————————
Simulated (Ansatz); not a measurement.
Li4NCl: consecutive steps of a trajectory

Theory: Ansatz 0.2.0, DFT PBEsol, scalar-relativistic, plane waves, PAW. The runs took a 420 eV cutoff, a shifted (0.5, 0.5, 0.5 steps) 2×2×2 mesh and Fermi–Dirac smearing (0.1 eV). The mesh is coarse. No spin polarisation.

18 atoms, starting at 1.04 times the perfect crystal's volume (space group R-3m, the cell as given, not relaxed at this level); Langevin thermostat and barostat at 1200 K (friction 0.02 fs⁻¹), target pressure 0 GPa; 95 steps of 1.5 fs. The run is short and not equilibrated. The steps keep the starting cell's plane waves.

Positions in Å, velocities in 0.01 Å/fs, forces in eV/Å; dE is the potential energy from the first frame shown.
————————

◆ Assignment ◆
Your job is to set down the whole listing a second time, exactly.

◆ Task output ◆
Simulated (Ansatz); not a measurement.
Li4NCl: consecutive steps of a trajectory

Theory: Ansatz 0.2.0, DFT PBEsol, scalar-relativistic, plane waves, PAW. The runs took a 420 eV cutoff, a shifted (0.5, 0.5, 0.5 steps) 2×2×2 mesh and Fermi–Dirac smearing (0.1 eV). The mesh is coarse. No spin polarisation.

18 atoms, starting at 1.04 times the perfect crystal's volume (space group R-3m, the cell as given, not relaxed at this level); Langevin thermostat and barostat at 1200 K (friction 0.02 fs⁻¹), target pressure 0 GPa; 95 steps of 1.5 fs. The run is short and not equilibrated. The steps keep the starting cell's plane waves.

Positions in Å, velocities in 0.01 Å/fs, forces in eV/Å; dE is the potential energy from the first frame shown.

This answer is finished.